** DATASET ENTRIES follows **

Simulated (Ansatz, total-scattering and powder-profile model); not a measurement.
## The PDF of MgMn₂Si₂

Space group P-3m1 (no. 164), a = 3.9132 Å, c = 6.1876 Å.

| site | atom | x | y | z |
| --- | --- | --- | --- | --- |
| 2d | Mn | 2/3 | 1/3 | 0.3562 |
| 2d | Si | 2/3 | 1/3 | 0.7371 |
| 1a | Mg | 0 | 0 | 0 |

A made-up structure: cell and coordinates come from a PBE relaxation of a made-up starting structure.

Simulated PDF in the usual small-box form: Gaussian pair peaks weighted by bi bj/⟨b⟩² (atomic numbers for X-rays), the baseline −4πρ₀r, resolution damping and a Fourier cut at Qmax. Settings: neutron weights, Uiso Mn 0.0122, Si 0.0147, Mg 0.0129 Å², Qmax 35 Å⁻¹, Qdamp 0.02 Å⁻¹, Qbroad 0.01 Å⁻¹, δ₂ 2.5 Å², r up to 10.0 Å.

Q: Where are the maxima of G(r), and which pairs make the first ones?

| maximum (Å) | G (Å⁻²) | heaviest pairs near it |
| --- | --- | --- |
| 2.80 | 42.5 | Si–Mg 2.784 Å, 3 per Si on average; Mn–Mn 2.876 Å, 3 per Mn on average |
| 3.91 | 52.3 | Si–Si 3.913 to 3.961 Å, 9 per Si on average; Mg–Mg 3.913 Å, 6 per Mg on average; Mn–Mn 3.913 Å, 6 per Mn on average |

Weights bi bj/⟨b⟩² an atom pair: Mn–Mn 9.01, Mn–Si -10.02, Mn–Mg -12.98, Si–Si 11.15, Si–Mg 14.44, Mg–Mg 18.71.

** End of DATASET ENTRIES **

Write out only the lines from the very start of the entries above to the line that includes "Simulated PDF in", both ends included, each one unchanged.

- RESPONSE AREA -
Simulated (Ansatz, total-scattering and powder-profile model); not a measurement.
## The PDF of MgMn₂Si₂

Space group P-3m1 (no. 164), a = 3.9132 Å, c = 6.1876 Å.

| site | atom | x | y | z |
| --- | --- | --- | --- | --- |
| 2d | Mn | 2/3 | 1/3 | 0.3562 |
| 2d | Si | 2/3 | 1/3 | 0.7371 |
| 1a | Mg | 0 | 0 | 0 |

A made-up structure: cell and coordinates come from a PBE relaxation of a made-up starting structure.

Simulated PDF in the usual small-box form: Gaussian pair peaks weighted by bi bj/⟨b⟩² (atomic numbers for X-rays), the baseline −4πρ₀r, resolution damping and a Fourier cut at Qmax. Settings: neutron weights, Uiso Mn 0.0122, Si 0.0147, Mg 0.0129 Å², Qmax 35 Å⁻¹, Qdamp 0.02 Å⁻¹, Qbroad 0.01 Å⁻¹, δ₂ 2.5 Å², r up to 10.0 Å.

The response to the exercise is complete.